• _Information shown_:
━━━━━━

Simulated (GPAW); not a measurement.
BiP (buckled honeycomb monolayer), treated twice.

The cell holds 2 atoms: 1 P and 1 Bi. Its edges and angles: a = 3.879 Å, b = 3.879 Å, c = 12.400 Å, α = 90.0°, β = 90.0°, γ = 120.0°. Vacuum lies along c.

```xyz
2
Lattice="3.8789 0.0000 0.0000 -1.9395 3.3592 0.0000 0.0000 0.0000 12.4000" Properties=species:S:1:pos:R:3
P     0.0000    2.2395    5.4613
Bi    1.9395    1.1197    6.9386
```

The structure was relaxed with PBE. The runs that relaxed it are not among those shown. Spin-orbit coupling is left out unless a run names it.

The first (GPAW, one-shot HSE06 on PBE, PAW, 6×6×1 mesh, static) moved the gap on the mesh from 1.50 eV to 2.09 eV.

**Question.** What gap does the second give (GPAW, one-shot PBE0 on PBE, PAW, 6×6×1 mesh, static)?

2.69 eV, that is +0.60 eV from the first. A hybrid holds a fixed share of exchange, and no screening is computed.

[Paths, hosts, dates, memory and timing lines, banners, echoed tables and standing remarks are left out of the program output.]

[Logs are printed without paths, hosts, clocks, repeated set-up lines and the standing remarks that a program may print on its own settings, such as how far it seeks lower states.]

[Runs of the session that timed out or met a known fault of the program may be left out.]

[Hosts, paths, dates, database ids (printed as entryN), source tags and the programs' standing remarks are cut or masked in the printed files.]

━━━━━━

• _Activity_: A word-for-word copy of the listing is the expected answer.

• _Response_:
Simulated (GPAW); not a measurement.
BiP (buckled honeycomb monolayer), treated twice.

The cell holds 2 atoms: 1 P and 1 Bi. Its edges and angles: a = 3.879 Å, b = 3.879 Å, c = 12.400 Å, α = 90.0°, β = 90.0°, γ = 120.0°. Vacuum lies along c.

```xyz
2
Lattice="3.8789 0.0000 0.0000 -1.9395 3.3592 0.0000 0.0000 0.0000 12.4000" Properties=species:S:1:pos:R:3
P     0.0000    2.2395    5.4613
Bi    1.9395    1.1197    6.9386
```

The structure was relaxed with PBE. The runs that relaxed it are not among those shown. Spin-orbit coupling is left out unless a run names it.

The first (GPAW, one-shot HSE06 on PBE, PAW, 6×6×1 mesh, static) moved the gap on the mesh from 1.50 eV to 2.09 eV.

**Question.** What gap does the second give (GPAW, one-shot PBE0 on PBE, PAW, 6×6×1 mesh, static)?

2.69 eV, that is +0.60 eV from the first. A hybrid holds a fixed share of exchange, and no screening is computed.

[Paths, hosts, dates, memory and timing lines, banners, echoed tables and standing remarks are left out of the program output.]

[Logs are printed without paths, hosts, clocks, repeated set-up lines and the standing remarks that a program may print on its own settings, such as how far it seeks lower states.]

[Runs of the session that timed out or met a known fault of the program may be left out.]

[Hosts, paths, dates, database ids (printed as entryN), source tags and the programs' standing remarks are cut or masked in the printed files.]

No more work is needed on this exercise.